===== Data under study =====
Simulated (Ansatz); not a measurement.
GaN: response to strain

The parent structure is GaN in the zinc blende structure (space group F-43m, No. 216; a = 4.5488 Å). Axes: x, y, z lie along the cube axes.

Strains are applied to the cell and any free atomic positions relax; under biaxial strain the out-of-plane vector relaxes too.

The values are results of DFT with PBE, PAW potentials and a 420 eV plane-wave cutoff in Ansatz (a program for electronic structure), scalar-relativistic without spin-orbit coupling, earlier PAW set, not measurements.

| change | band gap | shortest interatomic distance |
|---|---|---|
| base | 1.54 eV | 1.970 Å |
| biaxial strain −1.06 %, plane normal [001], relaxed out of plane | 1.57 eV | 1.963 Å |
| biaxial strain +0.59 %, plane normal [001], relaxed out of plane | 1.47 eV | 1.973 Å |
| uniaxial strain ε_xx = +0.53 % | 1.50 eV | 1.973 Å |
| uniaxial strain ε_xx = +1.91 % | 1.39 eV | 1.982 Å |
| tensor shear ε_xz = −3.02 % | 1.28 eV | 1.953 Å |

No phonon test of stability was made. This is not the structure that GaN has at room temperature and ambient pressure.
=====

◆ Required action: Every entry needs to be copied again, word for word.

◆ Solution:
Simulated (Ansatz); not a measurement.
GaN: response to strain

The parent structure is GaN in the zinc blende structure (space group F-43m, No. 216; a = 4.5488 Å). Axes: x, y, z lie along the cube axes.

Strains are applied to the cell and any free atomic positions relax; under biaxial strain the out-of-plane vector relaxes too.

The values are results of DFT with PBE, PAW potentials and a 420 eV plane-wave cutoff in Ansatz (a program for electronic structure), scalar-relativistic without spin-orbit coupling, earlier PAW set, not measurements.

| change | band gap | shortest interatomic distance |
|---|---|---|
| base | 1.54 eV | 1.970 Å |
| biaxial strain −1.06 %, plane normal [001], relaxed out of plane | 1.57 eV | 1.963 Å |
| biaxial strain +0.59 %, plane normal [001], relaxed out of plane | 1.47 eV | 1.973 Å |
| uniaxial strain ε_xx = +0.53 % | 1.50 eV | 1.973 Å |
| uniaxial strain ε_xx = +1.91 % | 1.39 eV | 1.982 Å |
| tensor shear ε_xz = −3.02 % | 1.28 eV | 1.953 Å |

No phonon test of stability was made. This is not the structure that GaN has at room temperature and ambient pressure.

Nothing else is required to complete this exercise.